- PROVIDED INFORMATION
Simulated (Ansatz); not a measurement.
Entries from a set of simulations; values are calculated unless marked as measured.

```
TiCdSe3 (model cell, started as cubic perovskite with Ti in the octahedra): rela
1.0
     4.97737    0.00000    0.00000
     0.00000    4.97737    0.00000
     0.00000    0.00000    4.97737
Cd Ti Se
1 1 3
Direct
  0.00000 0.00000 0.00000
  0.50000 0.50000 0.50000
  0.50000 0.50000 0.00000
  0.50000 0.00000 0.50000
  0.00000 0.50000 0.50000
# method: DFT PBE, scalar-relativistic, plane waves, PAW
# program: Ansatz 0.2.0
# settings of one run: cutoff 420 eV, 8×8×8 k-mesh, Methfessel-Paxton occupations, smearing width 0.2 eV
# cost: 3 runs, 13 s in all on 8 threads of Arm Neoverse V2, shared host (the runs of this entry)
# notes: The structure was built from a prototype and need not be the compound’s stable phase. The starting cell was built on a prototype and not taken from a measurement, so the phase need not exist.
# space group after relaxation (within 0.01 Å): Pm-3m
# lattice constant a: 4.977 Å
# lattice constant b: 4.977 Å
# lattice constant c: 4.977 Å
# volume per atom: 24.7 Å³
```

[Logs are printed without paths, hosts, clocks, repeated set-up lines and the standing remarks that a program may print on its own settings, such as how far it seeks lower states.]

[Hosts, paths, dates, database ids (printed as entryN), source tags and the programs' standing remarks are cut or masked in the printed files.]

- ASSIGNED TASK
Quote exactly the opening line of the material above and every line after it, up to and including the line that contains "[Logs are printed".

- PROBLEM SOLUTION
Simulated (Ansatz); not a measurement.
Entries from a set of simulations; values are calculated unless marked as measured.

```
TiCdSe3 (model cell, started as cubic perovskite with Ti in the octahedra): rela
1.0
     4.97737    0.00000    0.00000
     0.00000    4.97737    0.00000
     0.00000    0.00000    4.97737
Cd Ti Se
1 1 3
Direct
  0.00000 0.00000 0.00000
  0.50000 0.50000 0.50000
  0.50000 0.50000 0.00000
  0.50000 0.00000 0.50000
  0.00000 0.50000 0.50000
# method: DFT PBE, scalar-relativistic, plane waves, PAW
# program: Ansatz 0.2.0
# settings of one run: cutoff 420 eV, 8×8×8 k-mesh, Methfessel-Paxton occupations, smearing width 0.2 eV
# cost: 3 runs, 13 s in all on 8 threads of Arm Neoverse V2, shared host (the runs of this entry)
# notes: The structure was built from a prototype and need not be the compound’s stable phase. The starting cell was built on a prototype and not taken from a measurement, so the phase need not exist.
# space group after relaxation (within 0.01 Å): Pm-3m
# lattice constant a: 4.977 Å
# lattice constant b: 4.977 Å
# lattice constant c: 4.977 Å
# volume per atom: 24.7 Å³
```

[Logs are printed without paths, hosts, clocks, repeated set-up lines and the standing remarks that a program may print on its own settings, such as how far it seeks lower states.]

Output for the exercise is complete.